### EXTRACTED MATERIAL
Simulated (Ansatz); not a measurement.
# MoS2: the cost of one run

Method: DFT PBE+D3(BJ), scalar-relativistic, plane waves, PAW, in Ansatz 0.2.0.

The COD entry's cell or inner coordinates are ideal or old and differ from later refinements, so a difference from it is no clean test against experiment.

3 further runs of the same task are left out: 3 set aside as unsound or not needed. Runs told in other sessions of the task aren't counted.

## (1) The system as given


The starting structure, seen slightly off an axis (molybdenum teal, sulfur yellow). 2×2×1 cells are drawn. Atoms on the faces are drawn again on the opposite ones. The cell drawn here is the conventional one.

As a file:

### REQUIRED ACTION
When copying the data above, please keep exactly the lines from its first line through the line with "The COD entry's", both ends included, and drop the rest.

### WORKED SOLUTION
Simulated (Ansatz); not a measurement.
# MoS2: the cost of one run

Method: DFT PBE+D3(BJ), scalar-relativistic, plane waves, PAW, in Ansatz 0.2.0.

The COD entry's cell or inner coordinates are ideal or old and differ from later refinements, so a difference from it is no clean test against experiment.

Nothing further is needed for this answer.